_Extracted records:_
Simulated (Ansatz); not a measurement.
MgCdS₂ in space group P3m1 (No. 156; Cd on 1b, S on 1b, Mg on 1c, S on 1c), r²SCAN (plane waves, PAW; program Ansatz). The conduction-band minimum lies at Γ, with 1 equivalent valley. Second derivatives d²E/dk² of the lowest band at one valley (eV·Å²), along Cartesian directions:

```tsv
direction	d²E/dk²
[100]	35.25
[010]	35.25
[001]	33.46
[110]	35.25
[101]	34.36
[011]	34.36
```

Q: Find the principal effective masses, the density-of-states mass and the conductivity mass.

_Brief:_ Exact retyping of all the entries is required.

_Answer box:_
Simulated (Ansatz); not a measurement.
MgCdS₂ in space group P3m1 (No. 156; Cd on 1b, S on 1b, Mg on 1c, S on 1c), r²SCAN (plane waves, PAW; program Ansatz). The conduction-band minimum lies at Γ, with 1 equivalent valley. Second derivatives d²E/dk² of the lowest band at one valley (eV·Å²), along Cartesian directions:

```tsv
direction	d²E/dk²
[100]	35.25
[010]	35.25
[001]	33.46
[110]	35.25
[101]	34.36
[011]	34.36
```

Q: Find the principal effective masses, the density-of-states mass and the conductivity mass.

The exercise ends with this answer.